### SOURCE INFORMATION
___
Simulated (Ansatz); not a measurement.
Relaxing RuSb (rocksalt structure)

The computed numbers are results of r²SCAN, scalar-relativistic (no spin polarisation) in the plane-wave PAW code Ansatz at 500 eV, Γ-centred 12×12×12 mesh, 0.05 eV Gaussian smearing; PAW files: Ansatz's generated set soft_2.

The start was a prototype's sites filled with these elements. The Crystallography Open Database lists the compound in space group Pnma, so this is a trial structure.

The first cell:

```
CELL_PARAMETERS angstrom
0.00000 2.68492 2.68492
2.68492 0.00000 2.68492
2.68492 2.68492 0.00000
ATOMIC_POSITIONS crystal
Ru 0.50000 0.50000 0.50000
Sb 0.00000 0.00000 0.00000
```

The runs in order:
___

The lines to return begin at the first line of the records and end at the line holding "Relaxing RuSb (rocksalt structure)"; please return them exactly, including both, and nothing beyond.

Simulated (Ansatz); not a measurement.
Relaxing RuSb (rocksalt structure)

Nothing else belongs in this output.